■ Requirement: Reproduce the entries shown below only from the line with "Relaxed structures (starts" down to the line with "19.03 | 0.00 |", keeping both end lines and copying each one exactly.

----- Supplied entries -----

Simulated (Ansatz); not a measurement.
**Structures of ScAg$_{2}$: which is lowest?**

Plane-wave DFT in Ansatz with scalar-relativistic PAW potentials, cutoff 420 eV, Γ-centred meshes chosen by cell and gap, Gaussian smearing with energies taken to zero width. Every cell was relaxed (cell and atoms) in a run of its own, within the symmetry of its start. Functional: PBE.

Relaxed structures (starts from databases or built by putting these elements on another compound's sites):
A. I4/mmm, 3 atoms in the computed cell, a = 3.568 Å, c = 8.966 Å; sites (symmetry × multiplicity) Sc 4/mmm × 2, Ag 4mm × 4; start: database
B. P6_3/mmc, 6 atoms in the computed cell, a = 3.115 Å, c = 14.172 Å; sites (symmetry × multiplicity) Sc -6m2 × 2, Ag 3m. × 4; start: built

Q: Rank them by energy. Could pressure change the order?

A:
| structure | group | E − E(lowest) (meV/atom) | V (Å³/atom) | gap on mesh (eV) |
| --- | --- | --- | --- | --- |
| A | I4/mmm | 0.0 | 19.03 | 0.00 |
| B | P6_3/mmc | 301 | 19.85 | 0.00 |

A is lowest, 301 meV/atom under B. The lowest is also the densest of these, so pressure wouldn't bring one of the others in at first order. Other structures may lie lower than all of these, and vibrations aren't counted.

-----

■ Your solution:
Relaxed structures (starts from databases or built by putting these elements on another compound's sites):
A. I4/mmm, 3 atoms in the computed cell, a = 3.568 Å, c = 8.966 Å; sites (symmetry × multiplicity) Sc 4/mmm × 2, Ag 4mm × 4; start: database
B. P6_3/mmc, 6 atoms in the computed cell, a = 3.115 Å, c = 14.172 Å; sites (symmetry × multiplicity) Sc -6m2 × 2, Ag 3m. × 4; start: built

Q: Rank them by energy. Could pressure change the order?

A:
| structure | group | E − E(lowest) (meV/atom) | V (Å³/atom) | gap on mesh (eV) |
| --- | --- | --- | --- | --- |
| A | I4/mmm | 0.0 | 19.03 | 0.00 |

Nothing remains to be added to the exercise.